= = =
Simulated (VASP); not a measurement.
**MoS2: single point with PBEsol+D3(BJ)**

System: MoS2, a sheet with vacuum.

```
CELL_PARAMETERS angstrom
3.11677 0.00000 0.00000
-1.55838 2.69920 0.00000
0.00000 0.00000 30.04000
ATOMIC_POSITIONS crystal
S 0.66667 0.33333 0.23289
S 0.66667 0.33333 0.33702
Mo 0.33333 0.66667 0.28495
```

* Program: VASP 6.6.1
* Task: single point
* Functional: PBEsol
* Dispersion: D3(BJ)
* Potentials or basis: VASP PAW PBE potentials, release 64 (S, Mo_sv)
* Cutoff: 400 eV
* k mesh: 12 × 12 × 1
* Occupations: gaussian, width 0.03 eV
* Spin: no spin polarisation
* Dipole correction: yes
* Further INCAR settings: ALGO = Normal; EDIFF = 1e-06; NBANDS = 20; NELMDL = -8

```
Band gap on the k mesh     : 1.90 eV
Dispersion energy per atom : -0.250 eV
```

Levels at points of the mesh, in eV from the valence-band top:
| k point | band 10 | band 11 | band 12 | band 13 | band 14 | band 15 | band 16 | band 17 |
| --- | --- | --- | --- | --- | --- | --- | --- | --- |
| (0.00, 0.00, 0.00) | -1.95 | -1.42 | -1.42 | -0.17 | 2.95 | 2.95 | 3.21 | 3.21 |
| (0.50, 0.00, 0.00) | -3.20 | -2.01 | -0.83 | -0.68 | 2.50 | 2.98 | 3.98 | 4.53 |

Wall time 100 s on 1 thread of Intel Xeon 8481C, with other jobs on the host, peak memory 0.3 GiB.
= = =

The lines above starting at the one that contains "no spin polarisation" and ending at the one that contains "3.98 | 4.53 |" must be transcribed exactly, and no other lines may appear.

* Spin: no spin polarisation
* Dipole correction: yes
* Further INCAR settings: ALGO = Normal; EDIFF = 1e-06; NBANDS = 20; NELMDL = -8

```
Band gap on the k mesh     : 1.90 eV
Dispersion energy per atom : -0.250 eV
```

Levels at points of the mesh, in eV from the valence-band top:
| k point | band 10 | band 11 | band 12 | band 13 | band 14 | band 15 | band 16 | band 17 |
| --- | --- | --- | --- | --- | --- | --- | --- | --- |
| (0.00, 0.00, 0.00) | -1.95 | -1.42 | -1.42 | -0.17 | 2.95 | 2.95 | 3.21 | 3.21 |
| (0.50, 0.00, 0.00) | -3.20 | -2.01 | -0.83 | -0.68 | 2.50 | 2.98 | 3.98 | 4.53 |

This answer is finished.